● **DATASET RECORDS**

++++

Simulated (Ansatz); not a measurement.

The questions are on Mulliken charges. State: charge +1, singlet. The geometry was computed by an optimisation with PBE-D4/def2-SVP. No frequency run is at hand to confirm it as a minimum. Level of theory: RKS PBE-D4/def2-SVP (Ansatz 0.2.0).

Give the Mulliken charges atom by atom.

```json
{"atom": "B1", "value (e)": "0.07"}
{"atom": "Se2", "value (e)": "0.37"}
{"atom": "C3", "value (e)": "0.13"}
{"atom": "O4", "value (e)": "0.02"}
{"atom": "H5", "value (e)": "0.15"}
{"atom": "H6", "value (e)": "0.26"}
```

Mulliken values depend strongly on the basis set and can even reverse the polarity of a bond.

++++

Output the entire listing above, character for character.

● **ANSWER SECTION**
Simulated (Ansatz); not a measurement.

The questions are on Mulliken charges. State: charge +1, singlet. The geometry was computed by an optimisation with PBE-D4/def2-SVP. No frequency run is at hand to confirm it as a minimum. Level of theory: RKS PBE-D4/def2-SVP (Ansatz 0.2.0).

Give the Mulliken charges atom by atom.

```json
{"atom": "B1", "value (e)": "0.07"}
{"atom": "Se2", "value (e)": "0.37"}
{"atom": "C3", "value (e)": "0.13"}
{"atom": "O4", "value (e)": "0.02"}
{"atom": "H5", "value (e)": "0.15"}
{"atom": "H6", "value (e)": "0.26"}
```

Mulliken values depend strongly on the basis set and can even reverse the polarity of a bond.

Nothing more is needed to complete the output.